=== REQUIREMENT ===
Below are some records. Return exactly the lines from the one containing "The funnel: GFN2-xTB" through the one containing "## Step 1: Possible bonding patterns", both included, and only those.

┌────────

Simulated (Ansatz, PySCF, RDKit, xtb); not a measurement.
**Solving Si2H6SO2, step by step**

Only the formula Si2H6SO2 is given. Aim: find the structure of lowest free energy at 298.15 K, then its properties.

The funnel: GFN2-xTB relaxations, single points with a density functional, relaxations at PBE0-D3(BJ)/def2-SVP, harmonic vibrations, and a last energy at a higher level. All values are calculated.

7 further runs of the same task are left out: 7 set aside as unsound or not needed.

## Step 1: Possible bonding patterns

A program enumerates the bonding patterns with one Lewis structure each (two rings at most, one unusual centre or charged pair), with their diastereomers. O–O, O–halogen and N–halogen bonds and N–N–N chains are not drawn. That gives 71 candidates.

└────────

=== WRITTEN RESPONSE ===
The funnel: GFN2-xTB relaxations, single points with a density functional, relaxations at PBE0-D3(BJ)/def2-SVP, harmonic vibrations, and a last energy at a higher level. All values are calculated.

7 further runs of the same task are left out: 7 set aside as unsound or not needed.

## Step 1: Possible bonding patterns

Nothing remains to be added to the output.